Information:
++++++++++

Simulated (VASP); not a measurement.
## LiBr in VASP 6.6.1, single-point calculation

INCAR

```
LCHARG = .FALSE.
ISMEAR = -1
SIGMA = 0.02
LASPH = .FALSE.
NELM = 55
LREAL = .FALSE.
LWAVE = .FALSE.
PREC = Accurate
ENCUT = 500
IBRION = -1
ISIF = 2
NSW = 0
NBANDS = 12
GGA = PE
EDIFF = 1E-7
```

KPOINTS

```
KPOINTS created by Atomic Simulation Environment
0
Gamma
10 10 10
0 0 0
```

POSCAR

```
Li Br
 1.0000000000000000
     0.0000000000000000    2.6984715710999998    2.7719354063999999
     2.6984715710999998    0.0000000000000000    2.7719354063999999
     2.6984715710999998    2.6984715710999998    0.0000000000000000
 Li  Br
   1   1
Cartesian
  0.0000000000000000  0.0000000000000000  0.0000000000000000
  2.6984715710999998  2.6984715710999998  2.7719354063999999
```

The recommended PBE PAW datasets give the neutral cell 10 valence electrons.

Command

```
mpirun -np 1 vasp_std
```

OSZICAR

++++++++++

All of the entries are to be set down again without alteration.

Simulated (VASP); not a measurement.
## LiBr in VASP 6.6.1, single-point calculation

INCAR

```
LCHARG = .FALSE.
ISMEAR = -1
SIGMA = 0.02
LASPH = .FALSE.
NELM = 55
LREAL = .FALSE.
LWAVE = .FALSE.
PREC = Accurate
ENCUT = 500
IBRION = -1
ISIF = 2
NSW = 0
NBANDS = 12
GGA = PE
EDIFF = 1E-7
```

KPOINTS

```
KPOINTS created by Atomic Simulation Environment
0
Gamma
10 10 10
0 0 0
```

POSCAR

```
Li Br
 1.0000000000000000
     0.0000000000000000    2.6984715710999998    2.7719354063999999
     2.6984715710999998    0.0000000000000000    2.7719354063999999
     2.6984715710999998    2.6984715710999998    0.0000000000000000
 Li  Br
   1   1
Cartesian
  0.0000000000000000  0.0000000000000000  0.0000000000000000
  2.6984715710999998  2.6984715710999998  2.7719354063999999
```

The recommended PBE PAW datasets give the neutral cell 10 valence electrons.

Command

```
mpirun -np 1 vasp_std
```

OSZICAR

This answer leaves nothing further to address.